### Work instruction
Retype the records below so that each one matches exactly.

### Dataset extract
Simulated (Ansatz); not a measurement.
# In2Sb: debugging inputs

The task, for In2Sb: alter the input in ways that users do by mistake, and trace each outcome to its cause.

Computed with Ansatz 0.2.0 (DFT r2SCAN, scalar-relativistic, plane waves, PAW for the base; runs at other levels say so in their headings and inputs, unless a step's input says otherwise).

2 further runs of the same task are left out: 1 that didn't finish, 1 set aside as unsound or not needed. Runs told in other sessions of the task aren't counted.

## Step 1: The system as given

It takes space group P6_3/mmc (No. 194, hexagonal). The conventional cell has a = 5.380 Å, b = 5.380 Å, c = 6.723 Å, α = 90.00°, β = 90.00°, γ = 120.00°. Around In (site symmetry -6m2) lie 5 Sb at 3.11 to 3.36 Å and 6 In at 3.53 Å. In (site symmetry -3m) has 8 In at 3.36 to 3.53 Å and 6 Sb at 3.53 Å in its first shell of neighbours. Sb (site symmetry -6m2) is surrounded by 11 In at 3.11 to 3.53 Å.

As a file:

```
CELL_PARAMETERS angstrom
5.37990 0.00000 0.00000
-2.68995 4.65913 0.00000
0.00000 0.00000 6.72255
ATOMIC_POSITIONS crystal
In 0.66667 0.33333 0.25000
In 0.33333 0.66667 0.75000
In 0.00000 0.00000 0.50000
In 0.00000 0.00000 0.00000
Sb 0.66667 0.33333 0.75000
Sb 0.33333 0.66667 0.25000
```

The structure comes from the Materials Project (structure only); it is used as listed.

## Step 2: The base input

### Exercise answer
Simulated (Ansatz); not a measurement.
# In2Sb: debugging inputs

The task, for In2Sb: alter the input in ways that users do by mistake, and trace each outcome to its cause.

Computed with Ansatz 0.2.0 (DFT r2SCAN, scalar-relativistic, plane waves, PAW for the base; runs at other levels say so in their headings and inputs, unless a step's input says otherwise).

2 further runs of the same task are left out: 1 that didn't finish, 1 set aside as unsound or not needed. Runs told in other sessions of the task aren't counted.

## Step 1: The system as given

It takes space group P6_3/mmc (No. 194, hexagonal). The conventional cell has a = 5.380 Å, b = 5.380 Å, c = 6.723 Å, α = 90.00°, β = 90.00°, γ = 120.00°. Around In (site symmetry -6m2) lie 5 Sb at 3.11 to 3.36 Å and 6 In at 3.53 Å. In (site symmetry -3m) has 8 In at 3.36 to 3.53 Å and 6 Sb at 3.53 Å in its first shell of neighbours. Sb (site symmetry -6m2) is surrounded by 11 In at 3.11 to 3.53 Å.

As a file:

```
CELL_PARAMETERS angstrom
5.37990 0.00000 0.00000
-2.68995 4.65913 0.00000
0.00000 0.00000 6.72255
ATOMIC_POSITIONS crystal
In 0.66667 0.33333 0.25000
In 0.33333 0.66667 0.75000
In 0.00000 0.00000 0.50000
In 0.00000 0.00000 0.00000
Sb 0.66667 0.33333 0.75000
Sb 0.33333 0.66667 0.25000
```

The structure comes from the Materials Project (structure only); it is used as listed.

## Step 2: The base input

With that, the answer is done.